======== RECORDS SHOWN

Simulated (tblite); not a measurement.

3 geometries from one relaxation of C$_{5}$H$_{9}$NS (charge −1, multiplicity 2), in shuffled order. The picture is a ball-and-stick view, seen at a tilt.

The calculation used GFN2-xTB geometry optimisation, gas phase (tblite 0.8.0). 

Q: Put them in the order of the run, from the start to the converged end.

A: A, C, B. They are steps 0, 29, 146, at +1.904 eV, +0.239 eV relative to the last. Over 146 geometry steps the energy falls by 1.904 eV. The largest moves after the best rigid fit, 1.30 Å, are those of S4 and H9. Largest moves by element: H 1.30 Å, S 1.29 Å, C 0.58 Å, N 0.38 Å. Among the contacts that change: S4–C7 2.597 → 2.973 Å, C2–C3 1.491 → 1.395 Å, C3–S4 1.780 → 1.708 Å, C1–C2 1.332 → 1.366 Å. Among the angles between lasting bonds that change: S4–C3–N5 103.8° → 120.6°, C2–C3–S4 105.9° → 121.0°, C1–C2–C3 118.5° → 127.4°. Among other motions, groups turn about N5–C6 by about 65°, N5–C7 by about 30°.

================

_TASK ITEM_
Give back the lines of the data exactly as they are written, from the first line through the line containing "Q: Put them".

_REPLY_
Simulated (tblite); not a measurement.

3 geometries from one relaxation of C$_{5}$H$_{9}$NS (charge −1, multiplicity 2), in shuffled order. The picture is a ball-and-stick view, seen at a tilt.

The calculation used GFN2-xTB geometry optimisation, gas phase (tblite 0.8.0). 

Q: Put them in the order of the run, from the start to the converged end.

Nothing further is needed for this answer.